Write out every single entry exactly.

═══ DATA TO EXAMINE
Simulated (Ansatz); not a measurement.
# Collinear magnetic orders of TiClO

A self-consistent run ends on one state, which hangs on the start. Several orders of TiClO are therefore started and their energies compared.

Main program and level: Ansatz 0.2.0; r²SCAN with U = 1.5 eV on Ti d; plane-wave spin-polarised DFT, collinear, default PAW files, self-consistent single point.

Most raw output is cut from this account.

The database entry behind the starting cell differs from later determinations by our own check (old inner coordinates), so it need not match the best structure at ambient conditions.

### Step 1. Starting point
══════

| TASK RESULT |
Simulated (Ansatz); not a measurement.
# Collinear magnetic orders of TiClO

A self-consistent run ends on one state, which hangs on the start. Several orders of TiClO are therefore started and their energies compared.

Main program and level: Ansatz 0.2.0; r²SCAN with U = 1.5 eV on Ti d; plane-wave spin-polarised DFT, collinear, default PAW files, self-consistent single point.

Most raw output is cut from this account.

The database entry behind the starting cell differs from later determinations by our own check (old inner coordinates), so it need not match the best structure at ambient conditions.

### Step 1. Starting point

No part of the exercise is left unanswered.